| Information supplied |
++++++++
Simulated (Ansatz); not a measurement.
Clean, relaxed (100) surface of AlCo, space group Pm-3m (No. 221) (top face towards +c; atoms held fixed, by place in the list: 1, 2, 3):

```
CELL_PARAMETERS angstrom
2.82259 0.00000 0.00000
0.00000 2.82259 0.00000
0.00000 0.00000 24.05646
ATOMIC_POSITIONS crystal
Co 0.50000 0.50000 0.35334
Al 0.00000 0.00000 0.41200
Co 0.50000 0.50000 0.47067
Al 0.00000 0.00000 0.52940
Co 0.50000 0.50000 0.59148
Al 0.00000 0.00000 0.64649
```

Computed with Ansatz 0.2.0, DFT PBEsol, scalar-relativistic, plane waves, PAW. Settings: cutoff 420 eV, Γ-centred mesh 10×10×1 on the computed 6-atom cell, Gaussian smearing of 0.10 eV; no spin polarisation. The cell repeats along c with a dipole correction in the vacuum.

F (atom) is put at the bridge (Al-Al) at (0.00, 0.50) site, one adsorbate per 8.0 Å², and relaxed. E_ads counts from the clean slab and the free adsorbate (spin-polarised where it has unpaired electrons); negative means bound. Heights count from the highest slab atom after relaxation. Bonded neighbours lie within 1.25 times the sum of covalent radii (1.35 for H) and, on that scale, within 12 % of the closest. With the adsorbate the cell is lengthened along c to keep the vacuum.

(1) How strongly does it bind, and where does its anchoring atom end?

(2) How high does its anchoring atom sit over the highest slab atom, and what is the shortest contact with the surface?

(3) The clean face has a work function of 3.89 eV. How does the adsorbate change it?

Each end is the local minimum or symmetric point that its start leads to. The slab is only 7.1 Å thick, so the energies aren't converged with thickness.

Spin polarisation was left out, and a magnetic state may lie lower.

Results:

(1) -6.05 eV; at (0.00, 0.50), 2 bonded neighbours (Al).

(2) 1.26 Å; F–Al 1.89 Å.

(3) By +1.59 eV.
++++++++

| Activity |
From the first line of the data above to the line holding "Computed with Ansatz", reproduce each line exactly; emit no other lines.

| Problem solution |
Simulated (Ansatz); not a measurement.
Clean, relaxed (100) surface of AlCo, space group Pm-3m (No. 221) (top face towards +c; atoms held fixed, by place in the list: 1, 2, 3):

```
CELL_PARAMETERS angstrom
2.82259 0.00000 0.00000
0.00000 2.82259 0.00000
0.00000 0.00000 24.05646
ATOMIC_POSITIONS crystal
Co 0.50000 0.50000 0.35334
Al 0.00000 0.00000 0.41200
Co 0.50000 0.50000 0.47067
Al 0.00000 0.00000 0.52940
Co 0.50000 0.50000 0.59148
Al 0.00000 0.00000 0.64649
```

Computed with Ansatz 0.2.0, DFT PBEsol, scalar-relativistic, plane waves, PAW. Settings: cutoff 420 eV, Γ-centred mesh 10×10×1 on the computed 6-atom cell, Gaussian smearing of 0.10 eV; no spin polarisation. The cell repeats along c with a dipole correction in the vacuum.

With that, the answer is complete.